REQUIREMENT: What is needed here is an exact copy of every record below.

INFORMATION SHOWN:
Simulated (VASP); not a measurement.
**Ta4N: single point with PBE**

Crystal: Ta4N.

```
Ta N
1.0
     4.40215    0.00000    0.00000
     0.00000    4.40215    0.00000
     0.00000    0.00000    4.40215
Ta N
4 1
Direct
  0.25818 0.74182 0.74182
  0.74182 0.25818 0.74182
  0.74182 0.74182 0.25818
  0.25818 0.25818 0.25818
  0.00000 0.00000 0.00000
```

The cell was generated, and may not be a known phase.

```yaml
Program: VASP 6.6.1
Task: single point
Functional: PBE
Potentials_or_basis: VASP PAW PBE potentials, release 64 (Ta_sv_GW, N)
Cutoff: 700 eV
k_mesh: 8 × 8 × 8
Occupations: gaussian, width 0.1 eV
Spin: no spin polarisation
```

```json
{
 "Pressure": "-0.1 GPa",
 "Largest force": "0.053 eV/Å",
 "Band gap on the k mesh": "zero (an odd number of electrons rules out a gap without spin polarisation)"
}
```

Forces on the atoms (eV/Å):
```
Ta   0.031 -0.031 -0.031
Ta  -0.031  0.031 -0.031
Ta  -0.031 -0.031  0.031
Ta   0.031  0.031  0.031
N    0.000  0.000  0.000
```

SOLUTION:
Simulated (VASP); not a measurement.
**Ta4N: single point with PBE**

Crystal: Ta4N.

```
Ta N
1.0
     4.40215    0.00000    0.00000
     0.00000    4.40215    0.00000
     0.00000    0.00000    4.40215
Ta N
4 1
Direct
  0.25818 0.74182 0.74182
  0.74182 0.25818 0.74182
  0.74182 0.74182 0.25818
  0.25818 0.25818 0.25818
  0.00000 0.00000 0.00000
```

The cell was generated, and may not be a known phase.

```yaml
Program: VASP 6.6.1
Task: single point
Functional: PBE
Potentials_or_basis: VASP PAW PBE potentials, release 64 (Ta_sv_GW, N)
Cutoff: 700 eV
k_mesh: 8 × 8 × 8
Occupations: gaussian, width 0.1 eV
Spin: no spin polarisation
```

```json
{
 "Pressure": "-0.1 GPa",
 "Largest force": "0.053 eV/Å",
 "Band gap on the k mesh": "zero (an odd number of electrons rules out a gap without spin polarisation)"
}
```

Forces on the atoms (eV/Å):
```
Ta   0.031 -0.031 -0.031
Ta  -0.031  0.031 -0.031
Ta  -0.031 -0.031  0.031
Ta   0.031  0.031  0.031
N    0.000  0.000  0.000
```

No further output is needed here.